--- Record set Enclosed Below ---

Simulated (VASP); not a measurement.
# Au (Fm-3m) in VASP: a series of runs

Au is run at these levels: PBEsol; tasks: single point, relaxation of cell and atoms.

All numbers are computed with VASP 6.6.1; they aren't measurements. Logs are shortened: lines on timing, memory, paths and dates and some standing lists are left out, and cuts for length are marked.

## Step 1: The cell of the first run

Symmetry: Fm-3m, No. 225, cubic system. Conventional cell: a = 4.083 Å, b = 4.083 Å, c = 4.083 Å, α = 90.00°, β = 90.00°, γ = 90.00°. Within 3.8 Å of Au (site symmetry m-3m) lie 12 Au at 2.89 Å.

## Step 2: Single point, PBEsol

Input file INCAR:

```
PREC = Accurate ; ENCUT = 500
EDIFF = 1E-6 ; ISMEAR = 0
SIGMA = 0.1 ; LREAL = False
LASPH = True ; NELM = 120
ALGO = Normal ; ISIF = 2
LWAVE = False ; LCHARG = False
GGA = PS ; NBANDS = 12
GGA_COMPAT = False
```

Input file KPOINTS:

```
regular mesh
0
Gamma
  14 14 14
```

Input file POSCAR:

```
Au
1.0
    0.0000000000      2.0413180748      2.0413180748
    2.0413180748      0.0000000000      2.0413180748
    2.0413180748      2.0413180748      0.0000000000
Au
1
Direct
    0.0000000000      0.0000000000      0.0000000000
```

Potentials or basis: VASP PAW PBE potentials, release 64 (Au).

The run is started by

--- End of Enclosed Record set ---

Only an exact transcription of all the records above counts as an answer.

Written answer:
Simulated (VASP); not a measurement.
# Au (Fm-3m) in VASP: a series of runs

Au is run at these levels: PBEsol; tasks: single point, relaxation of cell and atoms.

All numbers are computed with VASP 6.6.1; they aren't measurements. Logs are shortened: lines on timing, memory, paths and dates and some standing lists are left out, and cuts for length are marked.

## Step 1: The cell of the first run

Symmetry: Fm-3m, No. 225, cubic system. Conventional cell: a = 4.083 Å, b = 4.083 Å, c = 4.083 Å, α = 90.00°, β = 90.00°, γ = 90.00°. Within 3.8 Å of Au (site symmetry m-3m) lie 12 Au at 2.89 Å.

## Step 2: Single point, PBEsol

Input file INCAR:

```
PREC = Accurate ; ENCUT = 500
EDIFF = 1E-6 ; ISMEAR = 0
SIGMA = 0.1 ; LREAL = False
LASPH = True ; NELM = 120
ALGO = Normal ; ISIF = 2
LWAVE = False ; LCHARG = False
GGA = PS ; NBANDS = 12
GGA_COMPAT = False
```

Input file KPOINTS:

```
regular mesh
0
Gamma
  14 14 14
```

Input file POSCAR:

```
Au
1.0
    0.0000000000      2.0413180748      2.0413180748
    2.0413180748      0.0000000000      2.0413180748
    2.0413180748      2.0413180748      0.0000000000
Au
1
Direct
    0.0000000000      0.0000000000      0.0000000000
```

Potentials or basis: VASP PAW PBE potentials, release 64 (Au).

The run is started by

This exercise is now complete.